•••••
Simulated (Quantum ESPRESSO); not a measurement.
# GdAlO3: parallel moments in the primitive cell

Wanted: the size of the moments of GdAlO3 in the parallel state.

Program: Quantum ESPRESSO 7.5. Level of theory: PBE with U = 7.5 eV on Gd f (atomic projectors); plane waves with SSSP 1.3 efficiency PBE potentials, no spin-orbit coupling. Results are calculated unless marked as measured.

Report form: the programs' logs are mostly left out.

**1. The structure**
•••••

■ **BRIEF**:
Your response must contain all of the records, copied exactly.

■ **TASK OUTPUT**:
Simulated (Quantum ESPRESSO); not a measurement.
# GdAlO3: parallel moments in the primitive cell

Wanted: the size of the moments of GdAlO3 in the parallel state.

Program: Quantum ESPRESSO 7.5. Level of theory: PBE with U = 7.5 eV on Gd f (atomic projectors); plane waves with SSSP 1.3 efficiency PBE potentials, no spin-orbit coupling. Results are calculated unless marked as measured.

Report form: the programs' logs are mostly left out.

**1. The structure**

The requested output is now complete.